Required action |
The whole listing should be given back without any alteration.

::::
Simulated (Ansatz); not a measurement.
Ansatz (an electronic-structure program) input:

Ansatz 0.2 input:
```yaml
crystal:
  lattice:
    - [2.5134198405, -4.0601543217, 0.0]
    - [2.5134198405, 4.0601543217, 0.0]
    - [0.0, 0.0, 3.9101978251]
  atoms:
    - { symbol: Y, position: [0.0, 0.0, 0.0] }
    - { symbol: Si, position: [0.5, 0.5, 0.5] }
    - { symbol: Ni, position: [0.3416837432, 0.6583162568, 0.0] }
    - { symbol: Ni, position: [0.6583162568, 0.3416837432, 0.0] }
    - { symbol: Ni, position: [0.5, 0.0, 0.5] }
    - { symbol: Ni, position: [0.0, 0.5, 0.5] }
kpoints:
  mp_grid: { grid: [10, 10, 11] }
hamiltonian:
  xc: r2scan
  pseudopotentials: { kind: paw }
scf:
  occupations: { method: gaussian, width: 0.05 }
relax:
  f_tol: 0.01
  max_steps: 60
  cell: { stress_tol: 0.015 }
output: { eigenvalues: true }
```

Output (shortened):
::::

Written solution |
Simulated (Ansatz); not a measurement.
Ansatz (an electronic-structure program) input:

Ansatz 0.2 input:
```yaml
crystal:
  lattice:
    - [2.5134198405, -4.0601543217, 0.0]
    - [2.5134198405, 4.0601543217, 0.0]
    - [0.0, 0.0, 3.9101978251]
  atoms:
    - { symbol: Y, position: [0.0, 0.0, 0.0] }
    - { symbol: Si, position: [0.5, 0.5, 0.5] }
    - { symbol: Ni, position: [0.3416837432, 0.6583162568, 0.0] }
    - { symbol: Ni, position: [0.6583162568, 0.3416837432, 0.0] }
    - { symbol: Ni, position: [0.5, 0.0, 0.5] }
    - { symbol: Ni, position: [0.0, 0.5, 0.5] }
kpoints:
  mp_grid: { grid: [10, 10, 11] }
hamiltonian:
  xc: r2scan
  pseudopotentials: { kind: paw }
scf:
  occupations: { method: gaussian, width: 0.05 }
relax:
  f_tol: 0.01
  max_steps: 60
  cell: { stress_tol: 0.015 }
output: { eigenvalues: true }
```

Output (shortened):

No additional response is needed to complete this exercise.